* _Work instruction_
Copy out the data that follows exactly, leaving out no line.

** Opening Entries provided block **

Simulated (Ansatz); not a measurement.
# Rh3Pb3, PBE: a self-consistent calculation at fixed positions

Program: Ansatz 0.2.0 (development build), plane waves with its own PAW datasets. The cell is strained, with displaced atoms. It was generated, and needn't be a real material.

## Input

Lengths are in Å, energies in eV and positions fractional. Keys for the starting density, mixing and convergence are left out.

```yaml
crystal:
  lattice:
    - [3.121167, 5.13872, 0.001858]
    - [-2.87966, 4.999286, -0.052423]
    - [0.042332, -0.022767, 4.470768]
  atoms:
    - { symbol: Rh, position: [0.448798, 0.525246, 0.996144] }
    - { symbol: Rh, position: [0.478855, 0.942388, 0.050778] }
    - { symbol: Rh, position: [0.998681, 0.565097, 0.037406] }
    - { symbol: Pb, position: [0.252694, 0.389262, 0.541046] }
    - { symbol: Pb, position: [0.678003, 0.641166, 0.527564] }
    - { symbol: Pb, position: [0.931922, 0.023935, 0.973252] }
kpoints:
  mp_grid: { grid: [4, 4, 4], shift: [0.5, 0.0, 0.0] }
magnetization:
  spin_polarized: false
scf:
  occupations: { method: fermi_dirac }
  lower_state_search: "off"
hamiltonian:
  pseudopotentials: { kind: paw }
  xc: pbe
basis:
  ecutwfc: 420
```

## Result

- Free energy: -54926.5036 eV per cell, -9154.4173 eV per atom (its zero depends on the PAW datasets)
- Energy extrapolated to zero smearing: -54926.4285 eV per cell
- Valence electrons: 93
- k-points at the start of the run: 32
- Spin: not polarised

** Closing Entries provided block **

* _Exercise result_
Simulated (Ansatz); not a measurement.
# Rh3Pb3, PBE: a self-consistent calculation at fixed positions

Program: Ansatz 0.2.0 (development build), plane waves with its own PAW datasets. The cell is strained, with displaced atoms. It was generated, and needn't be a real material.

## Input

Lengths are in Å, energies in eV and positions fractional. Keys for the starting density, mixing and convergence are left out.

```yaml
crystal:
  lattice:
    - [3.121167, 5.13872, 0.001858]
    - [-2.87966, 4.999286, -0.052423]
    - [0.042332, -0.022767, 4.470768]
  atoms:
    - { symbol: Rh, position: [0.448798, 0.525246, 0.996144] }
    - { symbol: Rh, position: [0.478855, 0.942388, 0.050778] }
    - { symbol: Rh, position: [0.998681, 0.565097, 0.037406] }
    - { symbol: Pb, position: [0.252694, 0.389262, 0.541046] }
    - { symbol: Pb, position: [0.678003, 0.641166, 0.527564] }
    - { symbol: Pb, position: [0.931922, 0.023935, 0.973252] }
kpoints:
  mp_grid: { grid: [4, 4, 4], shift: [0.5, 0.0, 0.0] }
magnetization:
  spin_polarized: false
scf:
  occupations: { method: fermi_dirac }
  lower_state_search: "off"
hamiltonian:
  pseudopotentials: { kind: paw }
  xc: pbe
basis:
  ecutwfc: 420
```

## Result

- Free energy: -54926.5036 eV per cell, -9154.4173 eV per atom (its zero depends on the PAW datasets)
- Energy extrapolated to zero smearing: -54926.4285 eV per cell
- Valence electrons: 93
- k-points at the start of the run: 32
- Spin: not polarised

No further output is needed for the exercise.